• **Material provided**:
BEGIN

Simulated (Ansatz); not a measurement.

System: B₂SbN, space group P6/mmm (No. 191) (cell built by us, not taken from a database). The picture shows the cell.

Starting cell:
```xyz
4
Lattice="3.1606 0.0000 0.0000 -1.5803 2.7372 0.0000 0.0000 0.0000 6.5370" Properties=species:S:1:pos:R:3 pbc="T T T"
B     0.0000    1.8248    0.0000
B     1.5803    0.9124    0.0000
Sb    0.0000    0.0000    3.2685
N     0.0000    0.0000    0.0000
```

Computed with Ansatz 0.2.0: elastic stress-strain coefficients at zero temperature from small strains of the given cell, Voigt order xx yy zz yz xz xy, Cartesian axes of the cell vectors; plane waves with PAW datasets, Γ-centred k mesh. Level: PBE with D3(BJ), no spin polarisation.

END

• **Requirement**:
Every piece of the data is to be set down again exactly.

• **Response area**:
Simulated (Ansatz); not a measurement.

System: B₂SbN, space group P6/mmm (No. 191) (cell built by us, not taken from a database). The picture shows the cell.

Starting cell:
```xyz
4
Lattice="3.1606 0.0000 0.0000 -1.5803 2.7372 0.0000 0.0000 0.0000 6.5370" Properties=species:S:1:pos:R:3 pbc="T T T"
B     0.0000    1.8248    0.0000
B     1.5803    0.9124    0.0000
Sb    0.0000    0.0000    3.2685
N     0.0000    0.0000    0.0000
```

Computed with Ansatz 0.2.0: elastic stress-strain coefficients at zero temperature from small strains of the given cell, Voigt order xx yy zz yz xz xy, Cartesian axes of the cell vectors; plane waves with PAW datasets, Γ-centred k mesh. Level: PBE with D3(BJ), no spin polarisation.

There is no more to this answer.